◆ Brief ◆
All of the data below needs to be set down once more, exactly as written.

◆ Provided information ◆
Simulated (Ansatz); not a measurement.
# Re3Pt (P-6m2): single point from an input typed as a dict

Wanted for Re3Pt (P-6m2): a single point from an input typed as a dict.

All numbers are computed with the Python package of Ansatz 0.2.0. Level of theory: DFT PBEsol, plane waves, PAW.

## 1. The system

◆ Exercise solution ◆
Simulated (Ansatz); not a measurement.
# Re3Pt (P-6m2): single point from an input typed as a dict

Wanted for Re3Pt (P-6m2): a single point from an input typed as a dict.

All numbers are computed with the Python package of Ansatz 0.2.0. Level of theory: DFT PBEsol, plane waves, PAW.

## 1. The system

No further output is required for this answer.